>>>>

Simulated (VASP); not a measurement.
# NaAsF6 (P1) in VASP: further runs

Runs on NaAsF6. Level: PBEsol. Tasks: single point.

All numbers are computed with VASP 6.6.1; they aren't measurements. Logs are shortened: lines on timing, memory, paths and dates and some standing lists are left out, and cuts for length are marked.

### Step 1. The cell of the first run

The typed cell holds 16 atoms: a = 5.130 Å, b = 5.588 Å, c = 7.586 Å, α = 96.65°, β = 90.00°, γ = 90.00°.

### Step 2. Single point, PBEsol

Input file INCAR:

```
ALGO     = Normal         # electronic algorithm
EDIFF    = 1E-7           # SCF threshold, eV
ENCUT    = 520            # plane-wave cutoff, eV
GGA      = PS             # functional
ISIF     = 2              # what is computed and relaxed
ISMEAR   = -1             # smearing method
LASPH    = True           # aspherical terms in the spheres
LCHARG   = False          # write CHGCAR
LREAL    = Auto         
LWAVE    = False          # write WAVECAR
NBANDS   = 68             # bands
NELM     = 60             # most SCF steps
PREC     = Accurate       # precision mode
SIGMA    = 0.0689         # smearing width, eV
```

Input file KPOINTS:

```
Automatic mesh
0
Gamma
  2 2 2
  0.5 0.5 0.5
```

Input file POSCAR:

<<<<

_Assignment_
Your task is to quote all of the data word for word.

_Exercise result_
Simulated (VASP); not a measurement.
# NaAsF6 (P1) in VASP: further runs

Runs on NaAsF6. Level: PBEsol. Tasks: single point.

All numbers are computed with VASP 6.6.1; they aren't measurements. Logs are shortened: lines on timing, memory, paths and dates and some standing lists are left out, and cuts for length are marked.

### Step 1. The cell of the first run

The typed cell holds 16 atoms: a = 5.130 Å, b = 5.588 Å, c = 7.586 Å, α = 96.65°, β = 90.00°, γ = 90.00°.

### Step 2. Single point, PBEsol

Input file INCAR:

```
ALGO     = Normal         # electronic algorithm
EDIFF    = 1E-7           # SCF threshold, eV
ENCUT    = 520            # plane-wave cutoff, eV
GGA      = PS             # functional
ISIF     = 2              # what is computed and relaxed
ISMEAR   = -1             # smearing method
LASPH    = True           # aspherical terms in the spheres
LCHARG   = False          # write CHGCAR
LREAL    = Auto         
LWAVE    = False          # write WAVECAR
NBANDS   = 68             # bands
NELM     = 60             # most SCF steps
PREC     = Accurate       # precision mode
SIGMA    = 0.0689         # smearing width, eV
```

Input file KPOINTS:

```
Automatic mesh
0
Gamma
  2 2 2
  0.5 0.5 0.5
```

Input file POSCAR:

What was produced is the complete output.